Segment Start: Extracted material

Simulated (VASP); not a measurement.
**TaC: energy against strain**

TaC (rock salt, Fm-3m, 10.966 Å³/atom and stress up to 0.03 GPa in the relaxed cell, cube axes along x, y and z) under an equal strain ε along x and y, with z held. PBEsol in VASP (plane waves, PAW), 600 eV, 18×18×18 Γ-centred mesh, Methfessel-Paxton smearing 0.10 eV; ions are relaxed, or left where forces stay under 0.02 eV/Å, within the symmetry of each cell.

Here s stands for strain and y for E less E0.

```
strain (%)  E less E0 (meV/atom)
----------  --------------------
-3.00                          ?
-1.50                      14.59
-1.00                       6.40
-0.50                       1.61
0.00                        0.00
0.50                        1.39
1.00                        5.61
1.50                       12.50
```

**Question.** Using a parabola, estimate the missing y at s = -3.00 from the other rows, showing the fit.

Segment End: Extracted material

Retype each line above exactly as written.

Simulated (VASP); not a measurement.
**TaC: energy against strain**

TaC (rock salt, Fm-3m, 10.966 Å³/atom and stress up to 0.03 GPa in the relaxed cell, cube axes along x, y and z) under an equal strain ε along x and y, with z held. PBEsol in VASP (plane waves, PAW), 600 eV, 18×18×18 Γ-centred mesh, Methfessel-Paxton smearing 0.10 eV; ions are relaxed, or left where forces stay under 0.02 eV/Å, within the symmetry of each cell.

Here s stands for strain and y for E less E0.

```
strain (%)  E less E0 (meV/atom)
----------  --------------------
-3.00                          ?
-1.50                      14.59
-1.00                       6.40
-0.50                       1.61
0.00                        0.00
0.50                        1.39
1.00                        5.61
1.50                       12.50
```

**Question.** Using a parabola, estimate the missing y at s = -3.00 from the other rows, showing the fit.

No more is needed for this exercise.